• _Work instruction_: Output exactly the lines that run from the top of the entries to the line holding "Like point charges", including both of those lines.

• _Data excerpts_:
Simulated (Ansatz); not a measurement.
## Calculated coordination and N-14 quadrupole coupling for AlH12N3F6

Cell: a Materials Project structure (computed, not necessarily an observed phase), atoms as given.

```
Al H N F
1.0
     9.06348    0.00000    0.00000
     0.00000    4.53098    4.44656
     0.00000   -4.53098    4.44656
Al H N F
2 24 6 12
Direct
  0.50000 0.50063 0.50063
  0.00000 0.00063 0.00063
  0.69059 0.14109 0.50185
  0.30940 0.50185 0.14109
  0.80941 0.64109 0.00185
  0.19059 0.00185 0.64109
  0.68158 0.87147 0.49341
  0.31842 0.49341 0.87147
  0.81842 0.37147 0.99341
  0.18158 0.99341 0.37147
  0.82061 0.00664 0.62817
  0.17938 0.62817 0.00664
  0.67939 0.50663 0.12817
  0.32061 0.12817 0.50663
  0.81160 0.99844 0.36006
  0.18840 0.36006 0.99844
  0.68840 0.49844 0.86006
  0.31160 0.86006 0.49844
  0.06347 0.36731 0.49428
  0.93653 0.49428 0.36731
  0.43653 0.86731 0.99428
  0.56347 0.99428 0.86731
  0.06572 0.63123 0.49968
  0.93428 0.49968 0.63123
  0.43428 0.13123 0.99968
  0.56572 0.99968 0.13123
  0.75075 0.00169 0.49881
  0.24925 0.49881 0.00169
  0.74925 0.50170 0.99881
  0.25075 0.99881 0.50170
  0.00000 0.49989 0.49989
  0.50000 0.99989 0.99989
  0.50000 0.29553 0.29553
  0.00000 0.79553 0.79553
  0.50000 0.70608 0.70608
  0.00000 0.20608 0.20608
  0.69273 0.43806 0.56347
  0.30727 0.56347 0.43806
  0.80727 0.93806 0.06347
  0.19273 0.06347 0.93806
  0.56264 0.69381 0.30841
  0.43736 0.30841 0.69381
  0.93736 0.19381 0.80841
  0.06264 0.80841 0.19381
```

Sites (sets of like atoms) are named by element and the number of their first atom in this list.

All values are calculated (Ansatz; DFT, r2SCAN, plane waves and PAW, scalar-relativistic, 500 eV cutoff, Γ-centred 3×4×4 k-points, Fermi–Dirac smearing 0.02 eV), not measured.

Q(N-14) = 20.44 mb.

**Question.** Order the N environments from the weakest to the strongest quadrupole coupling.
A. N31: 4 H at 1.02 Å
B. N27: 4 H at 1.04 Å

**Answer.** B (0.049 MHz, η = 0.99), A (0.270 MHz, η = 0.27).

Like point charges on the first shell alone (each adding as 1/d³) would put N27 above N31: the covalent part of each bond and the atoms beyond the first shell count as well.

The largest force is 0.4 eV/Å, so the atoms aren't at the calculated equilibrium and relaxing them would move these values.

• _Task output_:
Simulated (Ansatz); not a measurement.
## Calculated coordination and N-14 quadrupole coupling for AlH12N3F6

Cell: a Materials Project structure (computed, not necessarily an observed phase), atoms as given.

```
Al H N F
1.0
     9.06348    0.00000    0.00000
     0.00000    4.53098    4.44656
     0.00000   -4.53098    4.44656
Al H N F
2 24 6 12
Direct
  0.50000 0.50063 0.50063
  0.00000 0.00063 0.00063
  0.69059 0.14109 0.50185
  0.30940 0.50185 0.14109
  0.80941 0.64109 0.00185
  0.19059 0.00185 0.64109
  0.68158 0.87147 0.49341
  0.31842 0.49341 0.87147
  0.81842 0.37147 0.99341
  0.18158 0.99341 0.37147
  0.82061 0.00664 0.62817
  0.17938 0.62817 0.00664
  0.67939 0.50663 0.12817
  0.32061 0.12817 0.50663
  0.81160 0.99844 0.36006
  0.18840 0.36006 0.99844
  0.68840 0.49844 0.86006
  0.31160 0.86006 0.49844
  0.06347 0.36731 0.49428
  0.93653 0.49428 0.36731
  0.43653 0.86731 0.99428
  0.56347 0.99428 0.86731
  0.06572 0.63123 0.49968
  0.93428 0.49968 0.63123
  0.43428 0.13123 0.99968
  0.56572 0.99968 0.13123
  0.75075 0.00169 0.49881
  0.24925 0.49881 0.00169
  0.74925 0.50170 0.99881
  0.25075 0.99881 0.50170
  0.00000 0.49989 0.49989
  0.50000 0.99989 0.99989
  0.50000 0.29553 0.29553
  0.00000 0.79553 0.79553
  0.50000 0.70608 0.70608
  0.00000 0.20608 0.20608
  0.69273 0.43806 0.56347
  0.30727 0.56347 0.43806
  0.80727 0.93806 0.06347
  0.19273 0.06347 0.93806
  0.56264 0.69381 0.30841
  0.43736 0.30841 0.69381
  0.93736 0.19381 0.80841
  0.06264 0.80841 0.19381
```

Sites (sets of like atoms) are named by element and the number of their first atom in this list.

All values are calculated (Ansatz; DFT, r2SCAN, plane waves and PAW, scalar-relativistic, 500 eV cutoff, Γ-centred 3×4×4 k-points, Fermi–Dirac smearing 0.02 eV), not measured.

Q(N-14) = 20.44 mb.

**Question.** Order the N environments from the weakest to the strongest quadrupole coupling.
A. N31: 4 H at 1.02 Å
B. N27: 4 H at 1.04 Å

**Answer.** B (0.049 MHz, η = 0.99), A (0.270 MHz, η = 0.27).

Like point charges on the first shell alone (each adding as 1/d³) would put N27 above N31: the covalent part of each bond and the atoms beyond the first shell count as well.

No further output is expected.